• _Given data_
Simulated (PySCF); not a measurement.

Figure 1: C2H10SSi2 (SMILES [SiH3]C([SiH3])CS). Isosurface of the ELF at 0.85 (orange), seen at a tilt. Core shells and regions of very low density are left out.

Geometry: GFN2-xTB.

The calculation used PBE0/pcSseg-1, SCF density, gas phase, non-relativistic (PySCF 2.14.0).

• _Action item_
Give every line of the listing again. Keep each one exact.

• _Written reply_
Simulated (PySCF); not a measurement.

Figure 1: C2H10SSi2 (SMILES [SiH3]C([SiH3])CS). Isosurface of the ELF at 0.85 (orange), seen at a tilt. Core shells and regions of very low density are left out.

Geometry: GFN2-xTB.

The calculation used PBE0/pcSseg-1, SCF density, gas phase, non-relativistic (PySCF 2.14.0).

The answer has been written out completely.